Dataset section start

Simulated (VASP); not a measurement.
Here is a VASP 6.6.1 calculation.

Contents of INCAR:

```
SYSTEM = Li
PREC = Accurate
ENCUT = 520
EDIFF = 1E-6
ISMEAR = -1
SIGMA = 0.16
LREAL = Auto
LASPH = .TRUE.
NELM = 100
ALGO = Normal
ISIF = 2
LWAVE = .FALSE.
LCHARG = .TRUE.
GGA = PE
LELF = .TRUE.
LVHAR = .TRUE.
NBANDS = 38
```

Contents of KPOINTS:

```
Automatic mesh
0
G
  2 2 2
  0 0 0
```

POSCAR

Dataset section end

# Brief
Nothing may be dropped or altered. Copy every line above.

# Response
Simulated (VASP); not a measurement.
Here is a VASP 6.6.1 calculation.

Contents of INCAR:

```
SYSTEM = Li
PREC = Accurate
ENCUT = 520
EDIFF = 1E-6
ISMEAR = -1
SIGMA = 0.16
LREAL = Auto
LASPH = .TRUE.
NELM = 100
ALGO = Normal
ISIF = 2
LWAVE = .FALSE.
LCHARG = .TRUE.
GGA = PE
LELF = .TRUE.
LVHAR = .TRUE.
NBANDS = 38
```

Contents of KPOINTS:

```
Automatic mesh
0
G
  2 2 2
  0 0 0
```

POSCAR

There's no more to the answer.